(INFORMATION SUPPLIED)
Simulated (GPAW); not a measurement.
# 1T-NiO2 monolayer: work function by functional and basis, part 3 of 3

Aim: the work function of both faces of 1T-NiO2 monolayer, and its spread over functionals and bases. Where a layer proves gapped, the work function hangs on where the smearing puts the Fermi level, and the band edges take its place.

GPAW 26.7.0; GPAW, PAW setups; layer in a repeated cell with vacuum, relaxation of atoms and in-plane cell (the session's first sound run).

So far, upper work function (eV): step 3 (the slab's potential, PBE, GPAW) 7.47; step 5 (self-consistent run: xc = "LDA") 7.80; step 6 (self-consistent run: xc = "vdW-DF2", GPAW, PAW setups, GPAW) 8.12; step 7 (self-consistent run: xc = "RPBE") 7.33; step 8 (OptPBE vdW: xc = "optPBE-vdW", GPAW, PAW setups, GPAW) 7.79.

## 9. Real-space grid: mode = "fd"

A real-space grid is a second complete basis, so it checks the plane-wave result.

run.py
(End INFORMATION SUPPLIED)

Faithfully reproduce all of the records, character for character.

_RESPONSE AREA_.
Simulated (GPAW); not a measurement.
# 1T-NiO2 monolayer: work function by functional and basis, part 3 of 3

Aim: the work function of both faces of 1T-NiO2 monolayer, and its spread over functionals and bases. Where a layer proves gapped, the work function hangs on where the smearing puts the Fermi level, and the band edges take its place.

GPAW 26.7.0; GPAW, PAW setups; layer in a repeated cell with vacuum, relaxation of atoms and in-plane cell (the session's first sound run).

So far, upper work function (eV): step 3 (the slab's potential, PBE, GPAW) 7.47; step 5 (self-consistent run: xc = "LDA") 7.80; step 6 (self-consistent run: xc = "vdW-DF2", GPAW, PAW setups, GPAW) 8.12; step 7 (self-consistent run: xc = "RPBE") 7.33; step 8 (OptPBE vdW: xc = "optPBE-vdW", GPAW, PAW setups, GPAW) 7.79.

## 9. Real-space grid: mode = "fd"

A real-space grid is a second complete basis, so it checks the plane-wave result.

run.py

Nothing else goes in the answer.